*Activity*
Each entry must be written out again exactly as it stands.

*Record set*
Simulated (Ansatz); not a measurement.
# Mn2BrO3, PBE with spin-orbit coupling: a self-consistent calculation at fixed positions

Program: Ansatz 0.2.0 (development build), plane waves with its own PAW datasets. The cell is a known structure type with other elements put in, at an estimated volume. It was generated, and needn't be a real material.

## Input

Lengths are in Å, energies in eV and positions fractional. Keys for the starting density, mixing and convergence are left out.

*Task answer*
Simulated (Ansatz); not a measurement.
# Mn2BrO3, PBE with spin-orbit coupling: a self-consistent calculation at fixed positions

Program: Ansatz 0.2.0 (development build), plane waves with its own PAW datasets. The cell is a known structure type with other elements put in, at an estimated volume. It was generated, and needn't be a real material.

## Input

Lengths are in Å, energies in eV and positions fractional. Keys for the starting density, mixing and convergence are left out.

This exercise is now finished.